** Supplied information **
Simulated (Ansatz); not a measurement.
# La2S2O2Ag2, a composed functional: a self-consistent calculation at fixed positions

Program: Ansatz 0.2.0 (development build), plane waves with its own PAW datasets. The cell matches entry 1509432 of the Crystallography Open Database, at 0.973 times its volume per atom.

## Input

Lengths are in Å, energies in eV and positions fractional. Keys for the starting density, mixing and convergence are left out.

** Required action **
A verbatim copy of all the entries is the expected result.

** Written reply **
Simulated (Ansatz); not a measurement.
# La2S2O2Ag2, a composed functional: a self-consistent calculation at fixed positions

Program: Ansatz 0.2.0 (development build), plane waves with its own PAW datasets. The cell matches entry 1509432 of the Crystallography Open Database, at 0.973 times its volume per atom.

## Input

Lengths are in Å, energies in eV and positions fractional. Keys for the starting density, mixing and convergence are left out.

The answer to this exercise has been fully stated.